### PROVIDED MATERIAL:
____________

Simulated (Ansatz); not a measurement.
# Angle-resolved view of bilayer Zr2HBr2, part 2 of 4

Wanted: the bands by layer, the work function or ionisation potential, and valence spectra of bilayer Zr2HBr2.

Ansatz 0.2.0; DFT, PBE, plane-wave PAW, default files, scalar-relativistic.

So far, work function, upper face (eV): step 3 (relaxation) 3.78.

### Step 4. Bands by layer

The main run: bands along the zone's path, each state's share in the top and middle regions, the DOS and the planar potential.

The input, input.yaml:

____________

### EXERCISE:
Each line of the records above, from the first through the one containing "Ansatz 0.2.0; DFT, PBE, plane-wave", is to be retyped exactly; no other line belongs.

### WRITTEN SOLUTION:
Simulated (Ansatz); not a measurement.
# Angle-resolved view of bilayer Zr2HBr2, part 2 of 4

Wanted: the bands by layer, the work function or ionisation potential, and valence spectra of bilayer Zr2HBr2.

Ansatz 0.2.0; DFT, PBE, plane-wave PAW, default files, scalar-relativistic.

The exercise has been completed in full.